Output all the data below verbatim.

—————

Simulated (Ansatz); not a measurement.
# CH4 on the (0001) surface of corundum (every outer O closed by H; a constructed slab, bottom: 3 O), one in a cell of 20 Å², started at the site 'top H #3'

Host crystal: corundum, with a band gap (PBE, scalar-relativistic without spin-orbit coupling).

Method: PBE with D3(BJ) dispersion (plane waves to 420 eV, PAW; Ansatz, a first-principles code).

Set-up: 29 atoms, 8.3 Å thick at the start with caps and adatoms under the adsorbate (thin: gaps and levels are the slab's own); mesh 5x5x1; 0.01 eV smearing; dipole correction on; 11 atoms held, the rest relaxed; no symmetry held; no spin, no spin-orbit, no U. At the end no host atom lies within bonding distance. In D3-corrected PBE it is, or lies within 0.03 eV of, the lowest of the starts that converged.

—————

▶ **PROBLEM SOLUTION**:
Simulated (Ansatz); not a measurement.
# CH4 on the (0001) surface of corundum (every outer O closed by H; a constructed slab, bottom: 3 O), one in a cell of 20 Å², started at the site 'top H #3'

Host crystal: corundum, with a band gap (PBE, scalar-relativistic without spin-orbit coupling).

Method: PBE with D3(BJ) dispersion (plane waves to 420 eV, PAW; Ansatz, a first-principles code).

Set-up: 29 atoms, 8.3 Å thick at the start with caps and adatoms under the adsorbate (thin: gaps and levels are the slab's own); mesh 5x5x1; 0.01 eV smearing; dipole correction on; 11 atoms held, the rest relaxed; no symmetry held; no spin, no spin-orbit, no U. At the end no host atom lies within bonding distance. In D3-corrected PBE it is, or lies within 0.03 eV of, the lowest of the starts that converged.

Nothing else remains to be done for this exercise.